(Data excerpts Opens)

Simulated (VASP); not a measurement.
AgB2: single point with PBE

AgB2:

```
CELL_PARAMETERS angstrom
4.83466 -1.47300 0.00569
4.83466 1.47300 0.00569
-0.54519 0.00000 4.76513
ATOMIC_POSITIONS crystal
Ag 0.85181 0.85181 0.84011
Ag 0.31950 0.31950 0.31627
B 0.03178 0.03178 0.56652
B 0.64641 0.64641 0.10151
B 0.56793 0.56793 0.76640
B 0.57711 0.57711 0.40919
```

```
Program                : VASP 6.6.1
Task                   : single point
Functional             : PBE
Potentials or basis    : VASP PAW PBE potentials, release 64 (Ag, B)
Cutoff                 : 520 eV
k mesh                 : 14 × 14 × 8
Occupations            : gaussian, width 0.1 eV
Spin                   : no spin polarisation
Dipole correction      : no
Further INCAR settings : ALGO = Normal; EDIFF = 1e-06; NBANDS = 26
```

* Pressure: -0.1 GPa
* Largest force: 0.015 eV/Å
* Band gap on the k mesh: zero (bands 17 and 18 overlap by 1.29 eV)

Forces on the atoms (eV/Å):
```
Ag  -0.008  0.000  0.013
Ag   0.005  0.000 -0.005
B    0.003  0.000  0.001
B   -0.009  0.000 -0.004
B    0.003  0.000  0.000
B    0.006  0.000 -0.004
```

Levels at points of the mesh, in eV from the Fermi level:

(Data excerpts Closes)

» Work task
Reproduce every entry above so that each one matches its source exactly.

» Answer space
Simulated (VASP); not a measurement.
AgB2: single point with PBE

AgB2:

```
CELL_PARAMETERS angstrom
4.83466 -1.47300 0.00569
4.83466 1.47300 0.00569
-0.54519 0.00000 4.76513
ATOMIC_POSITIONS crystal
Ag 0.85181 0.85181 0.84011
Ag 0.31950 0.31950 0.31627
B 0.03178 0.03178 0.56652
B 0.64641 0.64641 0.10151
B 0.56793 0.56793 0.76640
B 0.57711 0.57711 0.40919
```

```
Program                : VASP 6.6.1
Task                   : single point
Functional             : PBE
Potentials or basis    : VASP PAW PBE potentials, release 64 (Ag, B)
Cutoff                 : 520 eV
k mesh                 : 14 × 14 × 8
Occupations            : gaussian, width 0.1 eV
Spin                   : no spin polarisation
Dipole correction      : no
Further INCAR settings : ALGO = Normal; EDIFF = 1e-06; NBANDS = 26
```

* Pressure: -0.1 GPa
* Largest force: 0.015 eV/Å
* Band gap on the k mesh: zero (bands 17 and 18 overlap by 1.29 eV)

Forces on the atoms (eV/Å):
```
Ag  -0.008  0.000  0.013
Ag   0.005  0.000 -0.005
B    0.003  0.000  0.001
B   -0.009  0.000 -0.004
B    0.003  0.000  0.000
B    0.006  0.000 -0.004
```

Levels at points of the mesh, in eV from the Fermi level:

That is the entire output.